Work instruction: Output the entire listing without altering anything.

Dataset excerpts:
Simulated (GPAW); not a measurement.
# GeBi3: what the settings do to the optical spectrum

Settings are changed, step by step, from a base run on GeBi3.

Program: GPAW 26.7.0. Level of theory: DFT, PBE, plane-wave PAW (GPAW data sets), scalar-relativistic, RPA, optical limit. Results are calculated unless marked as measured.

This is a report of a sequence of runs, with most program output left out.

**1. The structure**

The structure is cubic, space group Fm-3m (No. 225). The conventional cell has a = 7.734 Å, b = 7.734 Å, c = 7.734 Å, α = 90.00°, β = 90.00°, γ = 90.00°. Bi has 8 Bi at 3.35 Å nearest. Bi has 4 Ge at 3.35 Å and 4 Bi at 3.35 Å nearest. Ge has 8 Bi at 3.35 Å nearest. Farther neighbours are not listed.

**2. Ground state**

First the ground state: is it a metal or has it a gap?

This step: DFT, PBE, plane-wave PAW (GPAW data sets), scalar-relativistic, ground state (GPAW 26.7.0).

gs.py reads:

Written answer:
Simulated (GPAW); not a measurement.
# GeBi3: what the settings do to the optical spectrum

Settings are changed, step by step, from a base run on GeBi3.

Program: GPAW 26.7.0. Level of theory: DFT, PBE, plane-wave PAW (GPAW data sets), scalar-relativistic, RPA, optical limit. Results are calculated unless marked as measured.

This is a report of a sequence of runs, with most program output left out.

**1. The structure**

The structure is cubic, space group Fm-3m (No. 225). The conventional cell has a = 7.734 Å, b = 7.734 Å, c = 7.734 Å, α = 90.00°, β = 90.00°, γ = 90.00°. Bi has 8 Bi at 3.35 Å nearest. Bi has 4 Ge at 3.35 Å and 4 Bi at 3.35 Å nearest. Ge has 8 Bi at 3.35 Å nearest. Farther neighbours are not listed.

**2. Ground state**

First the ground state: is it a metal or has it a gap?

This step: DFT, PBE, plane-wave PAW (GPAW data sets), scalar-relativistic, ground state (GPAW 26.7.0).

gs.py reads:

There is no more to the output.